■ Task item
Every line from the start of the listing below through the line that contains "Defect: Zr replacing" is to be reproduced word for word.

■ Dataset excerpts
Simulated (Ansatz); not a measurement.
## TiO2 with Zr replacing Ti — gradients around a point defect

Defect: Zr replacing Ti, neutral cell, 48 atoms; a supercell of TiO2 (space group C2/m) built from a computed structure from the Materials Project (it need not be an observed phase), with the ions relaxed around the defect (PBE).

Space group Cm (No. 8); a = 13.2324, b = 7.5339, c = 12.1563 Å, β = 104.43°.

■ Problem solution
Simulated (Ansatz); not a measurement.
## TiO2 with Zr replacing Ti — gradients around a point defect

Defect: Zr replacing Ti, neutral cell, 48 atoms; a supercell of TiO2 (space group C2/m) built from a computed structure from the Materials Project (it need not be an observed phase), with the ions relaxed around the defect (PBE).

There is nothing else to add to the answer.